(DATASET EXTRACT)

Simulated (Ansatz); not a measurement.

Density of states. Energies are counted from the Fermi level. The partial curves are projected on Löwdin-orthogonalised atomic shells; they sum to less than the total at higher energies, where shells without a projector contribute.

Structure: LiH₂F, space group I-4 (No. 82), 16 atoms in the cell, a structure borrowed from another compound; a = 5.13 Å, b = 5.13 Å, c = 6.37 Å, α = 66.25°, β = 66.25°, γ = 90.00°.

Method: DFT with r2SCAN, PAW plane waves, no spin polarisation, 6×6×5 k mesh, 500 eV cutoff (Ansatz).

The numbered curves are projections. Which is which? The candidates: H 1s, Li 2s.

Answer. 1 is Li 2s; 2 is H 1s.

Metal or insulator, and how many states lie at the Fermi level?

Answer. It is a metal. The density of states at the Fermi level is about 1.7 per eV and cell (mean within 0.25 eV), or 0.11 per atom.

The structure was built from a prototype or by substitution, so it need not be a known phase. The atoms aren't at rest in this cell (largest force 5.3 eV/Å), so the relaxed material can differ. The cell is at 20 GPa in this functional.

(End DATASET EXTRACT)

* [EXERCISE]
Which lines belong in the answer? Exactly those from the first line of the entries through the line holding "Answer. It is", inclusive, copied unchanged.

* [RESPONSE]
Simulated (Ansatz); not a measurement.

Density of states. Energies are counted from the Fermi level. The partial curves are projected on Löwdin-orthogonalised atomic shells; they sum to less than the total at higher energies, where shells without a projector contribute.

Structure: LiH₂F, space group I-4 (No. 82), 16 atoms in the cell, a structure borrowed from another compound; a = 5.13 Å, b = 5.13 Å, c = 6.37 Å, α = 66.25°, β = 66.25°, γ = 90.00°.

Method: DFT with r2SCAN, PAW plane waves, no spin polarisation, 6×6×5 k mesh, 500 eV cutoff (Ansatz).

The numbered curves are projections. Which is which? The candidates: H 1s, Li 2s.

Answer. 1 is Li 2s; 2 is H 1s.

Metal or insulator, and how many states lie at the Fermi level?

Answer. It is a metal. The density of states at the Fermi level is about 1.7 per eV and cell (mean within 0.25 eV), or 0.11 per atom.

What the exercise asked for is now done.